····················
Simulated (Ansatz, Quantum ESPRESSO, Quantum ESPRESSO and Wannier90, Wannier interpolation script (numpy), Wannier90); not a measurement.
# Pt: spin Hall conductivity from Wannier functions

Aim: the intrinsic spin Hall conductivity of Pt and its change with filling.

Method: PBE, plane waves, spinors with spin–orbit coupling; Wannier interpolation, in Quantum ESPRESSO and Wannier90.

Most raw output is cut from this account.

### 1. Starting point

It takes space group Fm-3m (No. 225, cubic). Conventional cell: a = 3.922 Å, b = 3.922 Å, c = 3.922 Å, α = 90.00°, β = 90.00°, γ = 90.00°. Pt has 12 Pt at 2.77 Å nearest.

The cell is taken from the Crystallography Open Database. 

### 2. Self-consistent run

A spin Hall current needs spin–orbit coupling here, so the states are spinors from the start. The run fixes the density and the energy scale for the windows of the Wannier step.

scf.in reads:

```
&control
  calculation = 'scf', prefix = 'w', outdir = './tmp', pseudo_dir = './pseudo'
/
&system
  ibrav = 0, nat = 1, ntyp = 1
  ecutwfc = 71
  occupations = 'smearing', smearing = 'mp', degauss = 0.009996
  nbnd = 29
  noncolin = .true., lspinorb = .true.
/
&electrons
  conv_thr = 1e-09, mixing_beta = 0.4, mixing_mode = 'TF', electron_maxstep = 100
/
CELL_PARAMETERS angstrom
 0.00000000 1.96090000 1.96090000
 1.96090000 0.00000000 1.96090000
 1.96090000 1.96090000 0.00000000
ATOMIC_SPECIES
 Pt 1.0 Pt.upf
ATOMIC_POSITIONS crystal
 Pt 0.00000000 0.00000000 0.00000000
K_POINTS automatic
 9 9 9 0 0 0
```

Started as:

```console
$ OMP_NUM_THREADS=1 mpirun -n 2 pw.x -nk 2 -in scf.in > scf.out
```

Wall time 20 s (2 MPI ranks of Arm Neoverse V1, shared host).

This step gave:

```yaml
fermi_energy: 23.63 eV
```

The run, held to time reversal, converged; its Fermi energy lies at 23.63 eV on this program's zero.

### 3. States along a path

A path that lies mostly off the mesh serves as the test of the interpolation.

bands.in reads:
····················

Required action: Write out a verbatim copy of the data, beginning with its first line and ending with the line that contains "Aim: the intrinsic".

Task response:
Simulated (Ansatz, Quantum ESPRESSO, Quantum ESPRESSO and Wannier90, Wannier interpolation script (numpy), Wannier90); not a measurement.
# Pt: spin Hall conductivity from Wannier functions

Aim: the intrinsic spin Hall conductivity of Pt and its change with filling.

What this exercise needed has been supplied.